━━ Entries shown ━━

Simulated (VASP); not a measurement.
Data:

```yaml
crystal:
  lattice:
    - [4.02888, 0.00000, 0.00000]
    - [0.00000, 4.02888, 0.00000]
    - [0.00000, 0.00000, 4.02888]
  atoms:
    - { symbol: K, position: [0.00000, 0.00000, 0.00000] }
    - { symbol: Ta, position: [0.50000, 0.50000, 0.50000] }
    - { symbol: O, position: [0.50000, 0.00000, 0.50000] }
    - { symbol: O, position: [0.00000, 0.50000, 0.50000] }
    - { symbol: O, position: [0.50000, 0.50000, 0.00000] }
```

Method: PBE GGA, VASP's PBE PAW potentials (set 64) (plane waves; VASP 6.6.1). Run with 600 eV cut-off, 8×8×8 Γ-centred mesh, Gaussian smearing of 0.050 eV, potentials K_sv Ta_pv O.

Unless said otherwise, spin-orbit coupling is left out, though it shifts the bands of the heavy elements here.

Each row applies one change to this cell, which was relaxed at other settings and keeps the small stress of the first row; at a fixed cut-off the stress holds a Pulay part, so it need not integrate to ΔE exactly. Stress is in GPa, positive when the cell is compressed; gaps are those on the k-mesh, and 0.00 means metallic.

━━━

**Work instruction**
Please return only the lines above, starting at the line that has "Method: PBE GGA, VASP's" and ending at the line that has "Unless said otherwise, spin-orbit", keeping both and leaving each one unchanged.

**Problem solution**
Method: PBE GGA, VASP's PBE PAW potentials (set 64) (plane waves; VASP 6.6.1). Run with 600 eV cut-off, 8×8×8 Γ-centred mesh, Gaussian smearing of 0.050 eV, potentials K_sv Ta_pv O.

Unless said otherwise, spin-orbit coupling is left out, though it shifts the bands of the heavy elements here.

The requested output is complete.